→ WORK ITEM
Working from the top of the records below, reproduce each line exactly, ending once you have written the line containing "### 1 Starting point".

/---

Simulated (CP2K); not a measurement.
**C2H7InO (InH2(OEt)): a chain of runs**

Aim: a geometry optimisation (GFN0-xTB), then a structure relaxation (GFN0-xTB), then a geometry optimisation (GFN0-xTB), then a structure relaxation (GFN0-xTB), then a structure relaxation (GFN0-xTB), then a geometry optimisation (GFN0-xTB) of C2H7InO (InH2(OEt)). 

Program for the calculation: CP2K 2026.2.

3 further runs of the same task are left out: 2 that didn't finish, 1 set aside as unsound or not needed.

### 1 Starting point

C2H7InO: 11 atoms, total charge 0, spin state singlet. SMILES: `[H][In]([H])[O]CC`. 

\---

→ EXPECTED ANSWER
Simulated (CP2K); not a measurement.
**C2H7InO (InH2(OEt)): a chain of runs**

Aim: a geometry optimisation (GFN0-xTB), then a structure relaxation (GFN0-xTB), then a geometry optimisation (GFN0-xTB), then a structure relaxation (GFN0-xTB), then a structure relaxation (GFN0-xTB), then a geometry optimisation (GFN0-xTB) of C2H7InO (InH2(OEt)). 

Program for the calculation: CP2K 2026.2.

3 further runs of the same task are left out: 2 that didn't finish, 1 set aside as unsound or not needed.

### 1 Starting point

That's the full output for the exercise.